Action item: Produce an exact copy of the lines below, starting at the first and ending with the line containing "Q: Estimate the wall time of this run.".

Entries supplied:
%%

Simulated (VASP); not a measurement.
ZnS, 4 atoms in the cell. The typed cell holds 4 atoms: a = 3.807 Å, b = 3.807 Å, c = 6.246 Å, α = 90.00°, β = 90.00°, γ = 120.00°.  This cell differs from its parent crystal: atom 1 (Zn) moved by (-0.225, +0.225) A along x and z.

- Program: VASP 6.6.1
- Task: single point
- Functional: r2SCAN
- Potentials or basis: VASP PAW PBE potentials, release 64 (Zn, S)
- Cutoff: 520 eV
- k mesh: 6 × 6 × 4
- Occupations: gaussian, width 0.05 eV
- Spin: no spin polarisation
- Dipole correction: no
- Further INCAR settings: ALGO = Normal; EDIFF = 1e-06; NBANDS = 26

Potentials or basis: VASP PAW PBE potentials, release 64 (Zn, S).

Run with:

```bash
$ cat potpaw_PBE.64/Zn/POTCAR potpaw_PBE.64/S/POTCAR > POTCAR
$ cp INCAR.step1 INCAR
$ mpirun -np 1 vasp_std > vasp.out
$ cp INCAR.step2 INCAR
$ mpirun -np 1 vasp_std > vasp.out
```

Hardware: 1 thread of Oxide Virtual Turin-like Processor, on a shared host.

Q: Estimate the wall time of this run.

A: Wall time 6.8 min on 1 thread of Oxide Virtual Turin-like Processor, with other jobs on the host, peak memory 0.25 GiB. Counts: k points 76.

%%

Written response:
Simulated (VASP); not a measurement.
ZnS, 4 atoms in the cell. The typed cell holds 4 atoms: a = 3.807 Å, b = 3.807 Å, c = 6.246 Å, α = 90.00°, β = 90.00°, γ = 120.00°.  This cell differs from its parent crystal: atom 1 (Zn) moved by (-0.225, +0.225) A along x and z.

- Program: VASP 6.6.1
- Task: single point
- Functional: r2SCAN
- Potentials or basis: VASP PAW PBE potentials, release 64 (Zn, S)
- Cutoff: 520 eV
- k mesh: 6 × 6 × 4
- Occupations: gaussian, width 0.05 eV
- Spin: no spin polarisation
- Dipole correction: no
- Further INCAR settings: ALGO = Normal; EDIFF = 1e-06; NBANDS = 26

Potentials or basis: VASP PAW PBE potentials, release 64 (Zn, S).

Run with:

```bash
$ cat potpaw_PBE.64/Zn/POTCAR potpaw_PBE.64/S/POTCAR > POTCAR
$ cp INCAR.step1 INCAR
$ mpirun -np 1 vasp_std > vasp.out
$ cp INCAR.step2 INCAR
$ mpirun -np 1 vasp_std > vasp.out
```

Hardware: 1 thread of Oxide Virtual Turin-like Processor, on a shared host.

Q: Estimate the wall time of this run.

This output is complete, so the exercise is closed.